— Requirement —
Print the listing below exactly as written.

— Excerpted records —
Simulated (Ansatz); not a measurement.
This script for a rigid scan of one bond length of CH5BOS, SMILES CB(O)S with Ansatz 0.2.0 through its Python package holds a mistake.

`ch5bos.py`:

— Exercise answer —
Simulated (Ansatz); not a measurement.
This script for a rigid scan of one bond length of CH5BOS, SMILES CB(O)S with Ansatz 0.2.0 through its Python package holds a mistake.

`ch5bos.py`:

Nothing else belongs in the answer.